*** Data extracts ***
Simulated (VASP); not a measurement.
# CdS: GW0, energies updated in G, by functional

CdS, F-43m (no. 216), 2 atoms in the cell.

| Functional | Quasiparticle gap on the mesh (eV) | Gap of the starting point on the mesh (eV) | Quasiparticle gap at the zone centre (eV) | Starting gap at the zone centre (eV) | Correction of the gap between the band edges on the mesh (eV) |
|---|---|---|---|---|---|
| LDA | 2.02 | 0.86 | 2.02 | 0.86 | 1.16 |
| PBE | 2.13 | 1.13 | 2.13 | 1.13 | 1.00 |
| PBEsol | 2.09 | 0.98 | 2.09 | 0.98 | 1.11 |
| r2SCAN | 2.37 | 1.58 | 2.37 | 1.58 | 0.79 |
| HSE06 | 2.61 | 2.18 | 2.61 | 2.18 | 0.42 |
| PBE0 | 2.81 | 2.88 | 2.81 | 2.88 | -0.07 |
*** End of Data extracts ***

Work request:
Your task is to restate, word for word, only those lines above that fall between the line holding "CdS, F-43m (no. 216), 2 atoms in the cell." and the line holding "2.18 | 0.42 |", inclusive.

Response:
CdS, F-43m (no. 216), 2 atoms in the cell.

| Functional | Quasiparticle gap on the mesh (eV) | Gap of the starting point on the mesh (eV) | Quasiparticle gap at the zone centre (eV) | Starting gap at the zone centre (eV) | Correction of the gap between the band edges on the mesh (eV) |
|---|---|---|---|---|---|
| LDA | 2.02 | 0.86 | 2.02 | 0.86 | 1.16 |
| PBE | 2.13 | 1.13 | 2.13 | 1.13 | 1.00 |
| PBEsol | 2.09 | 0.98 | 2.09 | 0.98 | 1.11 |
| r2SCAN | 2.37 | 1.58 | 2.37 | 1.58 | 0.79 |
| HSE06 | 2.61 | 2.18 | 2.61 | 2.18 | 0.42 |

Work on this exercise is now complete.